:: Work task ::
Retype every record exactly as it appears.

-.-.-

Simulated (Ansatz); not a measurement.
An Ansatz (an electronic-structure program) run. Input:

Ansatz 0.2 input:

-.-.-

:: Written response ::
Simulated (Ansatz); not a measurement.
An Ansatz (an electronic-structure program) run. Input:

Ansatz 0.2 input:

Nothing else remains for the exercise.